◆ **Data for analysis**:

>>>>

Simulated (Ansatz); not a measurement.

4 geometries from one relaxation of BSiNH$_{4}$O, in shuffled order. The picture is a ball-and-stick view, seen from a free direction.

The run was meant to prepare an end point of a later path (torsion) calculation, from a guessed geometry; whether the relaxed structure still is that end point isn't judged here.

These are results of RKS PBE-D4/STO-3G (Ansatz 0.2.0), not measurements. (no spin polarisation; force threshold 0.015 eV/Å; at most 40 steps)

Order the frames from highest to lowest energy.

<<<<

◆ **Activity**: Would you copy the entire listing exactly, missing nothing?

◆ **Reply**:
Simulated (Ansatz); not a measurement.

4 geometries from one relaxation of BSiNH$_{4}$O, in shuffled order. The picture is a ball-and-stick view, seen from a free direction.

The run was meant to prepare an end point of a later path (torsion) calculation, from a guessed geometry; whether the relaxed structure still is that end point isn't judged here.

These are results of RKS PBE-D4/STO-3G (Ansatz 0.2.0), not measurements. (no spin polarisation; force threshold 0.015 eV/Å; at most 40 steps)

Order the frames from highest to lowest energy.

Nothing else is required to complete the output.